Data listing:
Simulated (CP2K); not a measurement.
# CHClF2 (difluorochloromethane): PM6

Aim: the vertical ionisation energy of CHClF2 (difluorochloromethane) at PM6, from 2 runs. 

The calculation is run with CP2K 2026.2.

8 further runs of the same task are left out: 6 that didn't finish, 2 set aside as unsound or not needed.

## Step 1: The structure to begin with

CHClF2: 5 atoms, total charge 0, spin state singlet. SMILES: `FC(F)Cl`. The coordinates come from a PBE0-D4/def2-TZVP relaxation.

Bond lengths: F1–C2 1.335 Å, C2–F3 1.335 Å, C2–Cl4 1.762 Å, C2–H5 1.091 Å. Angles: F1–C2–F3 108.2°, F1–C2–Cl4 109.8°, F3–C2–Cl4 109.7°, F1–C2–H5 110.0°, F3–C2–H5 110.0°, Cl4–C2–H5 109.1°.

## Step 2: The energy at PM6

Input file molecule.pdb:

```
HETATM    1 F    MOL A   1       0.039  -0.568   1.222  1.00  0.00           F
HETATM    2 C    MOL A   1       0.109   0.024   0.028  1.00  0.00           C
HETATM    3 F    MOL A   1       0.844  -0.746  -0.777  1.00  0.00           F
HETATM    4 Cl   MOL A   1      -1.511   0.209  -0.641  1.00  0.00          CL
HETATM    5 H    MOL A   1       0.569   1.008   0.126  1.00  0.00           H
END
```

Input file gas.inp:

Action item:
The reply should hold only the lines from the beginning of the listing above through the line with "CHClF2: 5 atoms, total", each one written exactly as it appears.

Task output:
Simulated (CP2K); not a measurement.
# CHClF2 (difluorochloromethane): PM6

Aim: the vertical ionisation energy of CHClF2 (difluorochloromethane) at PM6, from 2 runs. 

The calculation is run with CP2K 2026.2.

8 further runs of the same task are left out: 6 that didn't finish, 2 set aside as unsound or not needed.

## Step 1: The structure to begin with

CHClF2: 5 atoms, total charge 0, spin state singlet. SMILES: `FC(F)Cl`. The coordinates come from a PBE0-D4/def2-TZVP relaxation.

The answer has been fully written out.